After reading the records, print them all again exactly as they stand.

[DATA SUPPLIED]
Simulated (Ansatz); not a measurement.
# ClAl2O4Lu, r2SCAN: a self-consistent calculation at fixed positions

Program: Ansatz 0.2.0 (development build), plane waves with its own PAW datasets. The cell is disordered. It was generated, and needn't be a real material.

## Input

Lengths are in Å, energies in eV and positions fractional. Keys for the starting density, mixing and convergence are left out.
[/DATA SUPPLIED]

### ANSWER SPACE:
Simulated (Ansatz); not a measurement.
# ClAl2O4Lu, r2SCAN: a self-consistent calculation at fixed positions

Program: Ansatz 0.2.0 (development build), plane waves with its own PAW datasets. The cell is disordered. It was generated, and needn't be a real material.

## Input

Lengths are in Å, energies in eV and positions fractional. Keys for the starting density, mixing and convergence are left out.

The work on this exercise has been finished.